- _Requirement_: Could you write out the opening lines of the data, word for word, stopping after the line that contains "- Spin: collinear"?

- _Data shown_:
=== Section Start ===

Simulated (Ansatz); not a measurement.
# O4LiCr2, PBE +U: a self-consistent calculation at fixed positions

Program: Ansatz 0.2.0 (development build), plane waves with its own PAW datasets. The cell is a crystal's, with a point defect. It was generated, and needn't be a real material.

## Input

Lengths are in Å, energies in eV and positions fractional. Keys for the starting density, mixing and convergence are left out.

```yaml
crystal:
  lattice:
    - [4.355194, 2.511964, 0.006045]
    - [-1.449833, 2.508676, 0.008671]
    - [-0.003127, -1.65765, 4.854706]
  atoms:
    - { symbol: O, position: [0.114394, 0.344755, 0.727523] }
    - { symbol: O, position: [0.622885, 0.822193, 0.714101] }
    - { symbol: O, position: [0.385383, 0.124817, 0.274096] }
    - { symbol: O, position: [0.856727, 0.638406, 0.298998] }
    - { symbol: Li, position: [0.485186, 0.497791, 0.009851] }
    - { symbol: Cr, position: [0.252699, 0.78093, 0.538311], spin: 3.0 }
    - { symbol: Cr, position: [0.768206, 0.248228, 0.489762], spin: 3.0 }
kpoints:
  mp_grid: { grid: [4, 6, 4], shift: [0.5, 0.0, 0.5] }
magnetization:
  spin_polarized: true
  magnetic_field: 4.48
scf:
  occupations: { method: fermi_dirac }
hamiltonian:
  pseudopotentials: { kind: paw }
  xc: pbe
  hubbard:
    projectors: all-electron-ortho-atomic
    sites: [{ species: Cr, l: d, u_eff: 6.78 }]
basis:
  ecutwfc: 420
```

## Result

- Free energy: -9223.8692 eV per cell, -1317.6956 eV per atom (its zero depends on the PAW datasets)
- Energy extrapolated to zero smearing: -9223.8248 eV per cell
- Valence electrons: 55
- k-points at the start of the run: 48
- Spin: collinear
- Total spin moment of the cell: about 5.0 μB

=== Section End ===

- _Exercise response_:
Simulated (Ansatz); not a measurement.
# O4LiCr2, PBE +U: a self-consistent calculation at fixed positions

Program: Ansatz 0.2.0 (development build), plane waves with its own PAW datasets. The cell is a crystal's, with a point defect. It was generated, and needn't be a real material.

## Input

Lengths are in Å, energies in eV and positions fractional. Keys for the starting density, mixing and convergence are left out.

```yaml
crystal:
  lattice:
    - [4.355194, 2.511964, 0.006045]
    - [-1.449833, 2.508676, 0.008671]
    - [-0.003127, -1.65765, 4.854706]
  atoms:
    - { symbol: O, position: [0.114394, 0.344755, 0.727523] }
    - { symbol: O, position: [0.622885, 0.822193, 0.714101] }
    - { symbol: O, position: [0.385383, 0.124817, 0.274096] }
    - { symbol: O, position: [0.856727, 0.638406, 0.298998] }
    - { symbol: Li, position: [0.485186, 0.497791, 0.009851] }
    - { symbol: Cr, position: [0.252699, 0.78093, 0.538311], spin: 3.0 }
    - { symbol: Cr, position: [0.768206, 0.248228, 0.489762], spin: 3.0 }
kpoints:
  mp_grid: { grid: [4, 6, 4], shift: [0.5, 0.0, 0.5] }
magnetization:
  spin_polarized: true
  magnetic_field: 4.48
scf:
  occupations: { method: fermi_dirac }
hamiltonian:
  pseudopotentials: { kind: paw }
  xc: pbe
  hubbard:
    projectors: all-electron-ortho-atomic
    sites: [{ species: Cr, l: d, u_eff: 6.78 }]
basis:
  ecutwfc: 420
```

## Result

- Free energy: -9223.8692 eV per cell, -1317.6956 eV per atom (its zero depends on the PAW datasets)
- Energy extrapolated to zero smearing: -9223.8248 eV per cell
- Valence electrons: 55
- k-points at the start of the run: 48
- Spin: collinear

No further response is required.